Requirement: The whole listing below should be duplicated exactly, with nothing left out.

- - -

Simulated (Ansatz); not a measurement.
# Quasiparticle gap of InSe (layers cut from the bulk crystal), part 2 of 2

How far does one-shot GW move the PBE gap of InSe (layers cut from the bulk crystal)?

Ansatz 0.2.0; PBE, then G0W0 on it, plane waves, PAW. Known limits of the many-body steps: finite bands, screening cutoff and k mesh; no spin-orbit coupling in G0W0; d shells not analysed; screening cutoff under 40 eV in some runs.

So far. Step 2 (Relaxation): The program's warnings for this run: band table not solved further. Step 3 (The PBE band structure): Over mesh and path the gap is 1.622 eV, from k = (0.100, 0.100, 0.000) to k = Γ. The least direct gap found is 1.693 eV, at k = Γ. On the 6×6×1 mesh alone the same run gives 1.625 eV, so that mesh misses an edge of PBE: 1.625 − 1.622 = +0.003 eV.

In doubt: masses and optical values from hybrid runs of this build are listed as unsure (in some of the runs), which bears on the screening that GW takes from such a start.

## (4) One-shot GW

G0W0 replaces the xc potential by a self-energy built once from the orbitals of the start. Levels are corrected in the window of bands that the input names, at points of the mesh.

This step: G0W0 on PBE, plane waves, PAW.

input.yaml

- - -

Answer space:
Simulated (Ansatz); not a measurement.
# Quasiparticle gap of InSe (layers cut from the bulk crystal), part 2 of 2

How far does one-shot GW move the PBE gap of InSe (layers cut from the bulk crystal)?

Ansatz 0.2.0; PBE, then G0W0 on it, plane waves, PAW. Known limits of the many-body steps: finite bands, screening cutoff and k mesh; no spin-orbit coupling in G0W0; d shells not analysed; screening cutoff under 40 eV in some runs.

So far. Step 2 (Relaxation): The program's warnings for this run: band table not solved further. Step 3 (The PBE band structure): Over mesh and path the gap is 1.622 eV, from k = (0.100, 0.100, 0.000) to k = Γ. The least direct gap found is 1.693 eV, at k = Γ. On the 6×6×1 mesh alone the same run gives 1.625 eV, so that mesh misses an edge of PBE: 1.625 − 1.622 = +0.003 eV.

In doubt: masses and optical values from hybrid runs of this build are listed as unsure (in some of the runs), which bears on the screening that GW takes from such a start.

## (4) One-shot GW

G0W0 replaces the xc potential by a self-energy built once from the orbitals of the start. Levels are corrected in the window of bands that the input names, at points of the mesh.

This step: G0W0 on PBE, plane waves, PAW.

input.yaml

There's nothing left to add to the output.